(MATERIAL PROVIDED begins)
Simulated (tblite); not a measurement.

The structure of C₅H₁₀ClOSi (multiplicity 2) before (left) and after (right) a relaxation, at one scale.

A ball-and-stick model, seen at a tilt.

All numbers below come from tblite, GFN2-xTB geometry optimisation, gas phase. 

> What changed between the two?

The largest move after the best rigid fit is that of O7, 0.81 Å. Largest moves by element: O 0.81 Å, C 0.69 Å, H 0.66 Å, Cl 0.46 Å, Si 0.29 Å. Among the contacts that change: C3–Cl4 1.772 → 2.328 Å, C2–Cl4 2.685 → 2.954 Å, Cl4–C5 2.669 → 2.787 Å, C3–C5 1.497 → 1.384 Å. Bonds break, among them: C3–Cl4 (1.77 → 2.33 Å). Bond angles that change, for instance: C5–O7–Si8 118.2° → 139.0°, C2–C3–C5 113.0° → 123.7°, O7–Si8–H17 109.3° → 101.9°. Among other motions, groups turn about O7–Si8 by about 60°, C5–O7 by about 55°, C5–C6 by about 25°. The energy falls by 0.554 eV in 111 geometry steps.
(MATERIAL PROVIDED ends)

*BRIEF*: Only the lines above starting at the line that holds "The structure of" and ending at the line that holds "All numbers below" are to be repeated, exactly and in full.

*ANSWER AREA*:
The structure of C₅H₁₀ClOSi (multiplicity 2) before (left) and after (right) a relaxation, at one scale.

A ball-and-stick model, seen at a tilt.

All numbers below come from tblite, GFN2-xTB geometry optimisation, gas phase. 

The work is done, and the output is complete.